## Work item
Reproduce all the material verbatim, down to the last line.

══════

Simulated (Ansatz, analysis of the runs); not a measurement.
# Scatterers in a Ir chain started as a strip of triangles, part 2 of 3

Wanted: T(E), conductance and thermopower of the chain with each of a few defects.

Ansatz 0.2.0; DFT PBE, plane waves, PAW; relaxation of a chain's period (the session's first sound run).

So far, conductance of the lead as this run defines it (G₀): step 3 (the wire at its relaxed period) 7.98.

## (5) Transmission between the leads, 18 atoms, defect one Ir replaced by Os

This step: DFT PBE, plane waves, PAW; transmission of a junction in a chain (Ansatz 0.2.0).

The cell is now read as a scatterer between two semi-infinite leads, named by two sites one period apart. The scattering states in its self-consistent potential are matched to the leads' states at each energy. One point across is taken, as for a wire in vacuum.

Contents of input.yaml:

══════

## Expected answer
Simulated (Ansatz, analysis of the runs); not a measurement.
# Scatterers in a Ir chain started as a strip of triangles, part 2 of 3

Wanted: T(E), conductance and thermopower of the chain with each of a few defects.

Ansatz 0.2.0; DFT PBE, plane waves, PAW; relaxation of a chain's period (the session's first sound run).

So far, conductance of the lead as this run defines it (G₀): step 3 (the wire at its relaxed period) 7.98.

## (5) Transmission between the leads, 18 atoms, defect one Ir replaced by Os

This step: DFT PBE, plane waves, PAW; transmission of a junction in a chain (Ansatz 0.2.0).

The cell is now read as a scatterer between two semi-infinite leads, named by two sites one period apart. The scattering states in its self-consistent potential are matched to the leads' states at each energy. One point across is taken, as for a wire in vacuum.

Contents of input.yaml:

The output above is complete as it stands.